**WORK INSTRUCTION**
Begin at the top of the records and copy each line exactly. The line containing "Program: Ansatz 0.2.0" is the last one to include.

(Beginning of MATERIAL SHOWN)

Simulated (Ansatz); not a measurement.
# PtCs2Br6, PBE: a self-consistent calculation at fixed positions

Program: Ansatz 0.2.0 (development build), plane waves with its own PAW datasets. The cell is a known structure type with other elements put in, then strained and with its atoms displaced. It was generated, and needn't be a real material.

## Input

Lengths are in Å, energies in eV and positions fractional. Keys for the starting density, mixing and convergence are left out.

(End of MATERIAL SHOWN)

**RESPONSE BOX**
Simulated (Ansatz); not a measurement.
# PtCs2Br6, PBE: a self-consistent calculation at fixed positions

Program: Ansatz 0.2.0 (development build), plane waves with its own PAW datasets. The cell is a known structure type with other elements put in, then strained and with its atoms displaced. It was generated, and needn't be a real material.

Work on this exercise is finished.